== Segment start ==

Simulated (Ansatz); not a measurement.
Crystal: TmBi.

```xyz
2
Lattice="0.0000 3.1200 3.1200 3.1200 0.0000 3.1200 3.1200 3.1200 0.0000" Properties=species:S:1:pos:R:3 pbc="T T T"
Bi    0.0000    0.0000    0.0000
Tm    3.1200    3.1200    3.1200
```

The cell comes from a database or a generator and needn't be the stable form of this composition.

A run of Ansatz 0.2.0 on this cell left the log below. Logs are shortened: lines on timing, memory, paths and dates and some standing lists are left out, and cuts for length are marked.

== Segment end ==

**Action item:** Output exactly the lines of the material above from the one containing "Crystal: TmBi." up to and including the one containing "The cell comes".

**Expected answer:**
Crystal: TmBi.

```xyz
2
Lattice="0.0000 3.1200 3.1200 3.1200 0.0000 3.1200 3.1200 3.1200 0.0000" Properties=species:S:1:pos:R:3 pbc="T T T"
Bi    0.0000    0.0000    0.0000
Tm    3.1200    3.1200    3.1200
```

The cell comes from a database or a generator and needn't be the stable form of this composition.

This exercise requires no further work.